INFORMATION GIVEN>
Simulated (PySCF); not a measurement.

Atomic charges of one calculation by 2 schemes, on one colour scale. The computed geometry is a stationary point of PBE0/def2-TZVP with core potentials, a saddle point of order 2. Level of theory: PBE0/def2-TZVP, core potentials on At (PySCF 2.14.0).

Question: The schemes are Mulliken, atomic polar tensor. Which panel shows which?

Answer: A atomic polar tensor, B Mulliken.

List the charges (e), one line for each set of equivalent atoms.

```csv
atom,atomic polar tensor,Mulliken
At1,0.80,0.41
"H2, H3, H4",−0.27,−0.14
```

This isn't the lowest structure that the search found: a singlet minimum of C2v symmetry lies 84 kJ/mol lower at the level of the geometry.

WORK ITEM>
Give back the listing exactly, please, from its first line to the line containing "Atomic charges of", inclusive, and nothing past that line.

EXERCISE RESPONSE>
Simulated (PySCF); not a measurement.

Atomic charges of one calculation by 2 schemes, on one colour scale. The computed geometry is a stationary point of PBE0/def2-TZVP with core potentials, a saddle point of order 2. Level of theory: PBE0/def2-TZVP, core potentials on At (PySCF 2.14.0).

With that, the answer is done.